____________________

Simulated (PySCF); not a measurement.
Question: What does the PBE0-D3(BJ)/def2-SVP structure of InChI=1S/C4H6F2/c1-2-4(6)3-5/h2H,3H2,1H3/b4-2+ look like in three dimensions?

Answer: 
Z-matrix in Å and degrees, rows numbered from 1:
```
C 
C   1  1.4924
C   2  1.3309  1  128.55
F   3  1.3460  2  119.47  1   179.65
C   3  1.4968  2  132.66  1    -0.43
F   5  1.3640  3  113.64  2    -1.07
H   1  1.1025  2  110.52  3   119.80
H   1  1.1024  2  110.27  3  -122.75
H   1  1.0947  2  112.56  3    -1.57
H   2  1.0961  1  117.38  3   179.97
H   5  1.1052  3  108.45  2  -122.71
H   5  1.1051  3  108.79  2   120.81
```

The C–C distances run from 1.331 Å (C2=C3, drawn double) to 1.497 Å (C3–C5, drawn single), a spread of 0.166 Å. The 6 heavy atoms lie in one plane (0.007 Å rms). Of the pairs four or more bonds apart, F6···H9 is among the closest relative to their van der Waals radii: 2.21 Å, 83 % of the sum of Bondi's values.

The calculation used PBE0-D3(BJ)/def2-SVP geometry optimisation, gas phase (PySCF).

____________________

Repeat the entries above exactly, beginning at their first line and ending with the line that contains "The C–C distances", with nothing added.

Simulated (PySCF); not a measurement.
Question: What does the PBE0-D3(BJ)/def2-SVP structure of InChI=1S/C4H6F2/c1-2-4(6)3-5/h2H,3H2,1H3/b4-2+ look like in three dimensions?

Answer: 
Z-matrix in Å and degrees, rows numbered from 1:
```
C 
C   1  1.4924
C   2  1.3309  1  128.55
F   3  1.3460  2  119.47  1   179.65
C   3  1.4968  2  132.66  1    -0.43
F   5  1.3640  3  113.64  2    -1.07
H   1  1.1025  2  110.52  3   119.80
H   1  1.1024  2  110.27  3  -122.75
H   1  1.0947  2  112.56  3    -1.57
H   2  1.0961  1  117.38  3   179.97
H   5  1.1052  3  108.45  2  -122.71
H   5  1.1051  3  108.79  2   120.81
```

The C–C distances run from 1.331 Å (C2=C3, drawn double) to 1.497 Å (C3–C5, drawn single), a spread of 0.166 Å. The 6 heavy atoms lie in one plane (0.007 Å rms). Of the pairs four or more bonds apart, F6···H9 is among the closest relative to their van der Waals radii: 2.21 Å, 83 % of the sum of Bondi's values.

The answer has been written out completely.